## Requirement
The answer should consist solely of the lines from the first one below through the line containing "Methods: PBE (plane", copied exactly.

## Exercise data
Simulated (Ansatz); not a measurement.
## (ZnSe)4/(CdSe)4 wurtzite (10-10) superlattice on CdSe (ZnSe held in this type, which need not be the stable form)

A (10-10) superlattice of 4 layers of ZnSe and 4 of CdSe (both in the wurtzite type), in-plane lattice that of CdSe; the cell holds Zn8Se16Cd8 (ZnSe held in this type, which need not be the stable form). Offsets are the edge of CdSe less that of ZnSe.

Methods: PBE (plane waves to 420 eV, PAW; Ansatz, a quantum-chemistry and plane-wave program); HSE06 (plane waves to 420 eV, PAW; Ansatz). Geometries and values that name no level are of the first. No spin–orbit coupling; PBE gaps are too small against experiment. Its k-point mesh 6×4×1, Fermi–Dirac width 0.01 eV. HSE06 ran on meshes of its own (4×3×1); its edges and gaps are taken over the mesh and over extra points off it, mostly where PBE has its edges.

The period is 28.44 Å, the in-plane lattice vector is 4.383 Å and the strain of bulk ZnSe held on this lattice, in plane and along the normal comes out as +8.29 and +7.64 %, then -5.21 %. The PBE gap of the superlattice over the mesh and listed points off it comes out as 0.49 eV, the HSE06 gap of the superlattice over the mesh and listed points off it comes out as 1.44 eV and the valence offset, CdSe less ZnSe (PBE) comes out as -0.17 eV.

## Task output
Simulated (Ansatz); not a measurement.
## (ZnSe)4/(CdSe)4 wurtzite (10-10) superlattice on CdSe (ZnSe held in this type, which need not be the stable form)

A (10-10) superlattice of 4 layers of ZnSe and 4 of CdSe (both in the wurtzite type), in-plane lattice that of CdSe; the cell holds Zn8Se16Cd8 (ZnSe held in this type, which need not be the stable form). Offsets are the edge of CdSe less that of ZnSe.

Methods: PBE (plane waves to 420 eV, PAW; Ansatz, a quantum-chemistry and plane-wave program); HSE06 (plane waves to 420 eV, PAW; Ansatz). Geometries and values that name no level are of the first. No spin–orbit coupling; PBE gaps are too small against experiment. Its k-point mesh 6×4×1, Fermi–Dirac width 0.01 eV. HSE06 ran on meshes of its own (4×3×1); its edges and gaps are taken over the mesh and over extra points off it, mostly where PBE has its edges.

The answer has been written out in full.